Segment Open
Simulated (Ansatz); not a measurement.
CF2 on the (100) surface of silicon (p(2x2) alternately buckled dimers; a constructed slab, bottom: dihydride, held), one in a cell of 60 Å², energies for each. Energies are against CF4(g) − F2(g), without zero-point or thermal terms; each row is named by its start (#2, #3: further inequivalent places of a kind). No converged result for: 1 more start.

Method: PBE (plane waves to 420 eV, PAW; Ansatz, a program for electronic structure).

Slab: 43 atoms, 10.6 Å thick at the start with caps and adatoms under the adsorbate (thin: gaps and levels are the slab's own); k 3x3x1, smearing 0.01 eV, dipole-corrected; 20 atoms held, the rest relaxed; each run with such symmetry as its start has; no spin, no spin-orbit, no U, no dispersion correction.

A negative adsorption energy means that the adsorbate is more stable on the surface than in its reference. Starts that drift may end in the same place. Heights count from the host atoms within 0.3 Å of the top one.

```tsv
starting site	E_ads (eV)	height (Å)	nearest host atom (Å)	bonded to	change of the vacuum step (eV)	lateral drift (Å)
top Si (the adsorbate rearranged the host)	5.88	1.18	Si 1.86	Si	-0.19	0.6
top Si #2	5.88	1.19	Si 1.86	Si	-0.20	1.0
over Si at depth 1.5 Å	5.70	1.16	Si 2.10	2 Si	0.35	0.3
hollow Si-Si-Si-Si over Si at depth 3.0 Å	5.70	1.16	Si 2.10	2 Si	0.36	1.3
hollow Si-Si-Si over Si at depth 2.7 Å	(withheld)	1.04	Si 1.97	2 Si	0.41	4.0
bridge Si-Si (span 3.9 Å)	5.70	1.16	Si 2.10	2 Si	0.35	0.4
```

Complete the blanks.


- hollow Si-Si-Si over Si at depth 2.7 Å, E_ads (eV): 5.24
Segment Closed

Work item: Copy the records above faithfully. Begin at their first line, end at the line containing "Method: PBE (plane", and include nothing else.

Exercise solution:
Simulated (Ansatz); not a measurement.
CF2 on the (100) surface of silicon (p(2x2) alternately buckled dimers; a constructed slab, bottom: dihydride, held), one in a cell of 60 Å², energies for each. Energies are against CF4(g) − F2(g), without zero-point or thermal terms; each row is named by its start (#2, #3: further inequivalent places of a kind). No converged result for: 1 more start.

Method: PBE (plane waves to 420 eV, PAW; Ansatz, a program for electronic structure).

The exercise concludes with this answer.